RAW DATA:
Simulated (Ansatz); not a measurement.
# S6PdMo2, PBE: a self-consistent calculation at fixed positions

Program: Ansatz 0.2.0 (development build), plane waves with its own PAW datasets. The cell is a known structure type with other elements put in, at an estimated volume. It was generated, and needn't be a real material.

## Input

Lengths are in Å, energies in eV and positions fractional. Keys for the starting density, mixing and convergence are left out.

ACTION ITEM:
Could you retype every record above exactly as written?

TASK RESULT:
Simulated (Ansatz); not a measurement.
# S6PdMo2, PBE: a self-consistent calculation at fixed positions

Program: Ansatz 0.2.0 (development build), plane waves with its own PAW datasets. The cell is a known structure type with other elements put in, at an estimated volume. It was generated, and needn't be a real material.

## Input

Lengths are in Å, energies in eV and positions fractional. Keys for the starting density, mixing and convergence are left out.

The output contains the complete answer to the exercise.